* Work task
Among the entries below, take the line with "spin polarisation |" and the line with "Potentials or basis: VASP", and output them and every line between them exactly, with nothing else.

┌──

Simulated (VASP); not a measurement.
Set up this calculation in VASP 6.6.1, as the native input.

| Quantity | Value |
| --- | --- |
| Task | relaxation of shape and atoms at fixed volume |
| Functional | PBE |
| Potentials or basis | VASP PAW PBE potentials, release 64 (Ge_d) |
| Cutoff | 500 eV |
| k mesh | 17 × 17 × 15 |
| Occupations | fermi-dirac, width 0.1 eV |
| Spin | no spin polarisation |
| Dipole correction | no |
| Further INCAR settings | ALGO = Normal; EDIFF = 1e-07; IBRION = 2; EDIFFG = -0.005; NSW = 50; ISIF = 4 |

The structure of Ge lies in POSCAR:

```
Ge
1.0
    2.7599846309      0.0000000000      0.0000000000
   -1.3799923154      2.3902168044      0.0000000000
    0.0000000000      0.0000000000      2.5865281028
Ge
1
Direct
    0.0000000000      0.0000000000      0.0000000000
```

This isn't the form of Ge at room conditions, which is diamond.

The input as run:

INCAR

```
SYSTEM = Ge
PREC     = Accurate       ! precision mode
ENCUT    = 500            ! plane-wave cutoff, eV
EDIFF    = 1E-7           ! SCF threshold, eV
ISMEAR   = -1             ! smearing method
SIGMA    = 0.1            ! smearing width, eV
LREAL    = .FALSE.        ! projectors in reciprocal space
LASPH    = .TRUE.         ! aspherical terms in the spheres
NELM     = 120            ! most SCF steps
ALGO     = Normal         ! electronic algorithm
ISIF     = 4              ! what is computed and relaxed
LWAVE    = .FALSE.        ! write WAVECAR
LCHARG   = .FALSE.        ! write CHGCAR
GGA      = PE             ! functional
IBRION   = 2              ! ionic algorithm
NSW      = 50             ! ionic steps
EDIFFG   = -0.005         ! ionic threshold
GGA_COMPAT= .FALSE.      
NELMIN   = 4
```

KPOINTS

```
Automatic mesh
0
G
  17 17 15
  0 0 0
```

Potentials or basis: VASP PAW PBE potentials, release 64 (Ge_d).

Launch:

└──

* Solution
| Spin | no spin polarisation |
| Dipole correction | no |
| Further INCAR settings | ALGO = Normal; EDIFF = 1e-07; IBRION = 2; EDIFFG = -0.005; NSW = 50; ISIF = 4 |

The structure of Ge lies in POSCAR:

```
Ge
1.0
    2.7599846309      0.0000000000      0.0000000000
   -1.3799923154      2.3902168044      0.0000000000
    0.0000000000      0.0000000000      2.5865281028
Ge
1
Direct
    0.0000000000      0.0000000000      0.0000000000
```

This isn't the form of Ge at room conditions, which is diamond.

The input as run:

INCAR

```
SYSTEM = Ge
PREC     = Accurate       ! precision mode
ENCUT    = 500            ! plane-wave cutoff, eV
EDIFF    = 1E-7           ! SCF threshold, eV
ISMEAR   = -1             ! smearing method
SIGMA    = 0.1            ! smearing width, eV
LREAL    = .FALSE.        ! projectors in reciprocal space
LASPH    = .TRUE.         ! aspherical terms in the spheres
NELM     = 120            ! most SCF steps
ALGO     = Normal         ! electronic algorithm
ISIF     = 4              ! what is computed and relaxed
LWAVE    = .FALSE.        ! write WAVECAR
LCHARG   = .FALSE.        ! write CHGCAR
GGA      = PE             ! functional
IBRION   = 2              ! ionic algorithm
NSW      = 50             ! ionic steps
EDIFFG   = -0.005         ! ionic threshold
GGA_COMPAT= .FALSE.      
NELMIN   = 4
```

KPOINTS

```
Automatic mesh
0
G
  17 17 15
  0 0 0
```

Potentials or basis: VASP PAW PBE potentials, release 64 (Ge_d).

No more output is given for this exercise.